Data records ▸
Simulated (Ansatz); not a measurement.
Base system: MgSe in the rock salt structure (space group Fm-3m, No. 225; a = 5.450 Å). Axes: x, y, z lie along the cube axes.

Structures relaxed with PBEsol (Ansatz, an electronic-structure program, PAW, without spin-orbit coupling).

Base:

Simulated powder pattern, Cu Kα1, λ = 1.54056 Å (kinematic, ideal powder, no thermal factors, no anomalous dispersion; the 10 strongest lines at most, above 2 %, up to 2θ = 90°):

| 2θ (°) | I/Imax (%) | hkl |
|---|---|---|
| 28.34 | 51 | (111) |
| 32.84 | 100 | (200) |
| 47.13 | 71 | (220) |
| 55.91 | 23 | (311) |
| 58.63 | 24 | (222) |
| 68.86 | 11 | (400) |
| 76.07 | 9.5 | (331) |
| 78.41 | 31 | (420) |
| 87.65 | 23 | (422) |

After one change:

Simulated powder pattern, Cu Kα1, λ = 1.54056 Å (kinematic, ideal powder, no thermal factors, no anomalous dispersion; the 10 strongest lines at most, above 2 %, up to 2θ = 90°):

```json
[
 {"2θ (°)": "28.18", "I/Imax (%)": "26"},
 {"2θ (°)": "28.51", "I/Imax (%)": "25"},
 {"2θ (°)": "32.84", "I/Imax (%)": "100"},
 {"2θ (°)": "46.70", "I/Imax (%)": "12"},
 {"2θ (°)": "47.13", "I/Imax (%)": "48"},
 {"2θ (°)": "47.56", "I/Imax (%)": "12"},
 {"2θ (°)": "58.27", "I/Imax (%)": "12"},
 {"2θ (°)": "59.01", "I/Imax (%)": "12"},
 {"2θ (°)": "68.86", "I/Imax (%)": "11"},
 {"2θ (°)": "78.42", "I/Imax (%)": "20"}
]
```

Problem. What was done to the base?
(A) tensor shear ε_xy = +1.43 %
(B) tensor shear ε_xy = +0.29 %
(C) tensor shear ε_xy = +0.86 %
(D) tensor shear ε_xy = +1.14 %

Exercise ▸ Type out again, exactly as written, the lines from the beginning of the material through the one containing "Base system: MgSe".

Expected answer ▸
Simulated (Ansatz); not a measurement.
Base system: MgSe in the rock salt structure (space group Fm-3m, No. 225; a = 5.450 Å). Axes: x, y, z lie along the cube axes.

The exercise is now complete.